• [Data listing]
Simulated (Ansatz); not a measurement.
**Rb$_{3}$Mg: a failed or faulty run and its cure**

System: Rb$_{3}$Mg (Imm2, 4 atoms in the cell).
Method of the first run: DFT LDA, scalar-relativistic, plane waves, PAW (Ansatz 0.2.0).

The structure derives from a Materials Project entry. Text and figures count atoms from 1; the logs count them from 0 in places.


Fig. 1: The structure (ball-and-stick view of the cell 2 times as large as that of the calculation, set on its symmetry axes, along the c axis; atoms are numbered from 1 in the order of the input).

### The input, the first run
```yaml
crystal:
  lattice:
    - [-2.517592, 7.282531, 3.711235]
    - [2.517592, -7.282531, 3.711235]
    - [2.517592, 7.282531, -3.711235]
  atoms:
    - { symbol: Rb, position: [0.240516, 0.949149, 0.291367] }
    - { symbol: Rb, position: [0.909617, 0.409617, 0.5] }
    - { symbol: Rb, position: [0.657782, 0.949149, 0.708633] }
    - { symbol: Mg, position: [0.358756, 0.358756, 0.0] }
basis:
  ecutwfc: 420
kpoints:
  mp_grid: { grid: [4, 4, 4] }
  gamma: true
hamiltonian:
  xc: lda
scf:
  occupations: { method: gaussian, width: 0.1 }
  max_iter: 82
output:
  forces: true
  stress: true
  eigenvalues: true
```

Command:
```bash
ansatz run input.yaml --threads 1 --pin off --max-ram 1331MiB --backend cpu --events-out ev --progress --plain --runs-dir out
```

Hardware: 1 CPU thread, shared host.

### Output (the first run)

• [Action item]
None of the lines above may be skipped. Transcribe each one exactly.

• [Reply]
Simulated (Ansatz); not a measurement.
**Rb$_{3}$Mg: a failed or faulty run and its cure**

System: Rb$_{3}$Mg (Imm2, 4 atoms in the cell).
Method of the first run: DFT LDA, scalar-relativistic, plane waves, PAW (Ansatz 0.2.0).

The structure derives from a Materials Project entry. Text and figures count atoms from 1; the logs count them from 0 in places.


Fig. 1: The structure (ball-and-stick view of the cell 2 times as large as that of the calculation, set on its symmetry axes, along the c axis; atoms are numbered from 1 in the order of the input).

### The input, the first run
```yaml
crystal:
  lattice:
    - [-2.517592, 7.282531, 3.711235]
    - [2.517592, -7.282531, 3.711235]
    - [2.517592, 7.282531, -3.711235]
  atoms:
    - { symbol: Rb, position: [0.240516, 0.949149, 0.291367] }
    - { symbol: Rb, position: [0.909617, 0.409617, 0.5] }
    - { symbol: Rb, position: [0.657782, 0.949149, 0.708633] }
    - { symbol: Mg, position: [0.358756, 0.358756, 0.0] }
basis:
  ecutwfc: 420
kpoints:
  mp_grid: { grid: [4, 4, 4] }
  gamma: true
hamiltonian:
  xc: lda
scf:
  occupations: { method: gaussian, width: 0.1 }
  max_iter: 82
output:
  forces: true
  stress: true
  eigenvalues: true
```

Command:
```bash
ansatz run input.yaml --threads 1 --pin off --max-ram 1331MiB --backend cpu --events-out ev --progress --plain --runs-dir out
```

Hardware: 1 CPU thread, shared host.

### Output (the first run)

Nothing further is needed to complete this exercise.